Assignment
Your answer should be the data below, reproduced with nothing changed.

Data
╭──
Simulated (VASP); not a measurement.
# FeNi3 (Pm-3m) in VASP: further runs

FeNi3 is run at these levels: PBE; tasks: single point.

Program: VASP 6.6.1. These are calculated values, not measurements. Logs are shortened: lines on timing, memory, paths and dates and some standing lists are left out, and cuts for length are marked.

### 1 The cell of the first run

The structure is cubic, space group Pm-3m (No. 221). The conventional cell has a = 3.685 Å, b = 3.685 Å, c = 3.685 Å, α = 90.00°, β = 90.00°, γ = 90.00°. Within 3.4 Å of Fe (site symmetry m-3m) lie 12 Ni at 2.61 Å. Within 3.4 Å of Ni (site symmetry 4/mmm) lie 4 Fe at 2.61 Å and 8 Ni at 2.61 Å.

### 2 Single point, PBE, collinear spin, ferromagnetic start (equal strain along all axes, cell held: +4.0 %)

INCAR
╰──

Answer area
Simulated (VASP); not a measurement.
# FeNi3 (Pm-3m) in VASP: further runs

FeNi3 is run at these levels: PBE; tasks: single point.

Program: VASP 6.6.1. These are calculated values, not measurements. Logs are shortened: lines on timing, memory, paths and dates and some standing lists are left out, and cuts for length are marked.

### 1 The cell of the first run

The structure is cubic, space group Pm-3m (No. 221). The conventional cell has a = 3.685 Å, b = 3.685 Å, c = 3.685 Å, α = 90.00°, β = 90.00°, γ = 90.00°. Within 3.4 Å of Fe (site symmetry m-3m) lie 12 Ni at 2.61 Å. Within 3.4 Å of Ni (site symmetry 4/mmm) lie 4 Fe at 2.61 Å and 8 Ni at 2.61 Å.

### 2 Single point, PBE, collinear spin, ferromagnetic start (equal strain along all axes, cell held: +4.0 %)

INCAR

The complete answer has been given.